Material provided →
┄┄┄┄┄┄
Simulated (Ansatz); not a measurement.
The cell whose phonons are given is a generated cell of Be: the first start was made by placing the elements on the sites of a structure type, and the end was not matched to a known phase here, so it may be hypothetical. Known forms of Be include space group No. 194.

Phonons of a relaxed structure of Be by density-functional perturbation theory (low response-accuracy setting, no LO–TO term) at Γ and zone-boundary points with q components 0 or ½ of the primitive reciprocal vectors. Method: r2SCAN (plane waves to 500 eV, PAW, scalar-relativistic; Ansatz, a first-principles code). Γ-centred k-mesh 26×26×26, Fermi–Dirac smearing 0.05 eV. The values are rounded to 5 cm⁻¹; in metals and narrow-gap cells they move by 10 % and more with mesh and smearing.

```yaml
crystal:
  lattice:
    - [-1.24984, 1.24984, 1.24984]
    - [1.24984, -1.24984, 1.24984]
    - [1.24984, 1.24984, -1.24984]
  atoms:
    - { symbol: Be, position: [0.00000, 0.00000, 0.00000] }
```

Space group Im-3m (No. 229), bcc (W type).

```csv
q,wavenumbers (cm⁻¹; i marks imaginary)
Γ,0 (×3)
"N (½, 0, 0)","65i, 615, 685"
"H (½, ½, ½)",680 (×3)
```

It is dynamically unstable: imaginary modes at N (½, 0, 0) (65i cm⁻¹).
┄┄┄┄┄┄

Assigned task → Return exactly the lines from the beginning of the data above through the one containing "The cell whose", please. Include both end lines and add nothing else.

Exercise response →
Simulated (Ansatz); not a measurement.
The cell whose phonons are given is a generated cell of Be: the first start was made by placing the elements on the sites of a structure type, and the end was not matched to a known phase here, so it may be hypothetical. Known forms of Be include space group No. 194.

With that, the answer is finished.